▶ **REQUIREMENT**: Restate the whole listing exactly.

☆ ☆ ☆ ☆ ☆

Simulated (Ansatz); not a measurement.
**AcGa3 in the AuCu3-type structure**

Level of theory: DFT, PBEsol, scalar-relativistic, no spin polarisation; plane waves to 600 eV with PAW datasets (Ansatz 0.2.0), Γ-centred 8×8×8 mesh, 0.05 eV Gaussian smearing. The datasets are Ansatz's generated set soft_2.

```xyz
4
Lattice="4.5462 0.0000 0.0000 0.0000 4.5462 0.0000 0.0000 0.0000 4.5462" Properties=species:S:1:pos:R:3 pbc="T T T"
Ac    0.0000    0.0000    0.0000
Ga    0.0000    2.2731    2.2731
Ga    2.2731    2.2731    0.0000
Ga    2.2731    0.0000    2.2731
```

☆ ☆ ☆ ☆ ☆

▶ **TASK ANSWER**:
Simulated (Ansatz); not a measurement.
**AcGa3 in the AuCu3-type structure**

Level of theory: DFT, PBEsol, scalar-relativistic, no spin polarisation; plane waves to 600 eV with PAW datasets (Ansatz 0.2.0), Γ-centred 8×8×8 mesh, 0.05 eV Gaussian smearing. The datasets are Ansatz's generated set soft_2.

```xyz
4
Lattice="4.5462 0.0000 0.0000 0.0000 4.5462 0.0000 0.0000 0.0000 4.5462" Properties=species:S:1:pos:R:3 pbc="T T T"
Ac    0.0000    0.0000    0.0000
Ga    0.0000    2.2731    2.2731
Ga    2.2731    2.2731    0.0000
Ga    2.2731    0.0000    2.2731
```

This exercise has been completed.